+++
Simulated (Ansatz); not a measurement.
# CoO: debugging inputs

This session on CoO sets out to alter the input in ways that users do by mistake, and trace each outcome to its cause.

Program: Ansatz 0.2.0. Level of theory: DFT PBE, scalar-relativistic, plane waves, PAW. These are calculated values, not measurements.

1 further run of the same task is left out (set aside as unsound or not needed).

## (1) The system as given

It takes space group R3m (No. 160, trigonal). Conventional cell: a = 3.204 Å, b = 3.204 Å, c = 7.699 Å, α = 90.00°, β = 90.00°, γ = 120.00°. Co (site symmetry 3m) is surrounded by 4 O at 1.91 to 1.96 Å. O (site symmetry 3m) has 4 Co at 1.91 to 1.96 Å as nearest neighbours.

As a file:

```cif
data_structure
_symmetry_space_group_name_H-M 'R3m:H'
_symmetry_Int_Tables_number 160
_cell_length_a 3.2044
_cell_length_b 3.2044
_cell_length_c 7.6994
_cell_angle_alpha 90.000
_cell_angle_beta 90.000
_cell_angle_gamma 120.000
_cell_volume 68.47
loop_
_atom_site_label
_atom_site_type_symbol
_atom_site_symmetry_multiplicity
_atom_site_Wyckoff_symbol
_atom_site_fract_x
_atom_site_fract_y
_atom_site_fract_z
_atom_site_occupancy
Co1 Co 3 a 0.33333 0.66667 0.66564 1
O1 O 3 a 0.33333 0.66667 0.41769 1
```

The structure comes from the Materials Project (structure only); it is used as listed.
+++

- _ASSIGNMENT_: The full listing, top to bottom: write it out again exactly.

- _YOUR RESPONSE_:
Simulated (Ansatz); not a measurement.
# CoO: debugging inputs

This session on CoO sets out to alter the input in ways that users do by mistake, and trace each outcome to its cause.

Program: Ansatz 0.2.0. Level of theory: DFT PBE, scalar-relativistic, plane waves, PAW. These are calculated values, not measurements.

1 further run of the same task is left out (set aside as unsound or not needed).

## (1) The system as given

It takes space group R3m (No. 160, trigonal). Conventional cell: a = 3.204 Å, b = 3.204 Å, c = 7.699 Å, α = 90.00°, β = 90.00°, γ = 120.00°. Co (site symmetry 3m) is surrounded by 4 O at 1.91 to 1.96 Å. O (site symmetry 3m) has 4 Co at 1.91 to 1.96 Å as nearest neighbours.

As a file:

```cif
data_structure
_symmetry_space_group_name_H-M 'R3m:H'
_symmetry_Int_Tables_number 160
_cell_length_a 3.2044
_cell_length_b 3.2044
_cell_length_c 7.6994
_cell_angle_alpha 90.000
_cell_angle_beta 90.000
_cell_angle_gamma 120.000
_cell_volume 68.47
loop_
_atom_site_label
_atom_site_type_symbol
_atom_site_symmetry_multiplicity
_atom_site_Wyckoff_symbol
_atom_site_fract_x
_atom_site_fract_y
_atom_site_fract_z
_atom_site_occupancy
Co1 Co 3 a 0.33333 0.66667 0.66564 1
O1 O 3 a 0.33333 0.66667 0.41769 1
```

The structure comes from the Materials Project (structure only); it is used as listed.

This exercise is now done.